▶ Assigned task: Would you print the material exactly, starting at its first line and ending at the line holding "Bond lengths: In1–H2"?

START Input data

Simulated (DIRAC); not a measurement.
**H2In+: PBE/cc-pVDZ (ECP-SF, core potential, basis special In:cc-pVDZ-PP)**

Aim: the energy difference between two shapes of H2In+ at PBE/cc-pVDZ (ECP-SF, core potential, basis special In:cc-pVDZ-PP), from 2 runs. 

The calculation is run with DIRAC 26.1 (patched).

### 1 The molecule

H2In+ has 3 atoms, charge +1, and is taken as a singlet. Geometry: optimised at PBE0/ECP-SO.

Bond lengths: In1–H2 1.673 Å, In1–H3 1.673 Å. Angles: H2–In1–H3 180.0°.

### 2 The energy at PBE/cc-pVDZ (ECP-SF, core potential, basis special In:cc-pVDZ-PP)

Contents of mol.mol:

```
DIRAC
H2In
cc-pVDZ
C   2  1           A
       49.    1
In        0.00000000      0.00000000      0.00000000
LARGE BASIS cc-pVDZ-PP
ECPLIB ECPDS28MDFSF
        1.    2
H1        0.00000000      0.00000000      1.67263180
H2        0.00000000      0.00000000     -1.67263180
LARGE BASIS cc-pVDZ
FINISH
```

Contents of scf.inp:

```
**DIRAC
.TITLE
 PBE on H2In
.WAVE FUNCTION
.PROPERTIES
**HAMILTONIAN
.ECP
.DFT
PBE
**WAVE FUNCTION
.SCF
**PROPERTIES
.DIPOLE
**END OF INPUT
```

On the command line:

END Input data

▶ Written reply:
Simulated (DIRAC); not a measurement.
**H2In+: PBE/cc-pVDZ (ECP-SF, core potential, basis special In:cc-pVDZ-PP)**

Aim: the energy difference between two shapes of H2In+ at PBE/cc-pVDZ (ECP-SF, core potential, basis special In:cc-pVDZ-PP), from 2 runs. 

The calculation is run with DIRAC 26.1 (patched).

### 1 The molecule

H2In+ has 3 atoms, charge +1, and is taken as a singlet. Geometry: optimised at PBE0/ECP-SO.

Bond lengths: In1–H2 1.673 Å, In1–H3 1.673 Å. Angles: H2–In1–H3 180.0°.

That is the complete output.